Exercise: Output the lines below exactly, please, from the first line until the line with "What was changed: relaxed at 20 GPa.", counting both.

----------

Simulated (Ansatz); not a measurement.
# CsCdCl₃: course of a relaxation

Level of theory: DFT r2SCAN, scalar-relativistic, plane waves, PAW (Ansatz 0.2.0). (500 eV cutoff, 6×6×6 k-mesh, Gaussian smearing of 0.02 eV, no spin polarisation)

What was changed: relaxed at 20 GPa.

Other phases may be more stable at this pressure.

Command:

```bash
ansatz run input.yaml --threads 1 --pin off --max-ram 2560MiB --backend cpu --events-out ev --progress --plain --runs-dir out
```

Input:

----------

Your solution:
Simulated (Ansatz); not a measurement.
# CsCdCl₃: course of a relaxation

Level of theory: DFT r2SCAN, scalar-relativistic, plane waves, PAW (Ansatz 0.2.0). (500 eV cutoff, 6×6×6 k-mesh, Gaussian smearing of 0.02 eV, no spin polarisation)

What was changed: relaxed at 20 GPa.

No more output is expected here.